▸ **INPUT DATA**
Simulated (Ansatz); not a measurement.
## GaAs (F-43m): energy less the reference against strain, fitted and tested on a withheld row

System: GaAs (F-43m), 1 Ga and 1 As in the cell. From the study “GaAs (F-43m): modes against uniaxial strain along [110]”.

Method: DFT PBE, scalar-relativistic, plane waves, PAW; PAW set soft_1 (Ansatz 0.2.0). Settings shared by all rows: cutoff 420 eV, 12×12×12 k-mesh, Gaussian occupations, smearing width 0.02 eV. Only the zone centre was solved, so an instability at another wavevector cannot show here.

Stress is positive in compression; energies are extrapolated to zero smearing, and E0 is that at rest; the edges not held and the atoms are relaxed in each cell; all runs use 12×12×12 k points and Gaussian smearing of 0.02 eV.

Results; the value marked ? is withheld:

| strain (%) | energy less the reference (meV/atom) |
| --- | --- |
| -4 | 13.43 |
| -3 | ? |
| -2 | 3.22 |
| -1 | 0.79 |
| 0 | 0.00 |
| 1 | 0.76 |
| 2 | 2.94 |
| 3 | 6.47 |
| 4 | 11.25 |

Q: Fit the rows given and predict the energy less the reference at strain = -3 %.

▸ **WORK INSTRUCTION**
Return only the lines spanning from the first line of the material through the line with "4 | 11.25 |", copied exactly, both ends kept.

▸ **ANSWER BOX**
Simulated (Ansatz); not a measurement.
## GaAs (F-43m): energy less the reference against strain, fitted and tested on a withheld row

System: GaAs (F-43m), 1 Ga and 1 As in the cell. From the study “GaAs (F-43m): modes against uniaxial strain along [110]”.

Method: DFT PBE, scalar-relativistic, plane waves, PAW; PAW set soft_1 (Ansatz 0.2.0). Settings shared by all rows: cutoff 420 eV, 12×12×12 k-mesh, Gaussian occupations, smearing width 0.02 eV. Only the zone centre was solved, so an instability at another wavevector cannot show here.

Stress is positive in compression; energies are extrapolated to zero smearing, and E0 is that at rest; the edges not held and the atoms are relaxed in each cell; all runs use 12×12×12 k points and Gaussian smearing of 0.02 eV.

Results; the value marked ? is withheld:

| strain (%) | energy less the reference (meV/atom) |
| --- | --- |
| -4 | 13.43 |
| -3 | ? |
| -2 | 3.22 |
| -1 | 0.79 |
| 0 | 0.00 |
| 1 | 0.76 |
| 2 | 2.94 |
| 3 | 6.47 |
| 4 | 11.25 |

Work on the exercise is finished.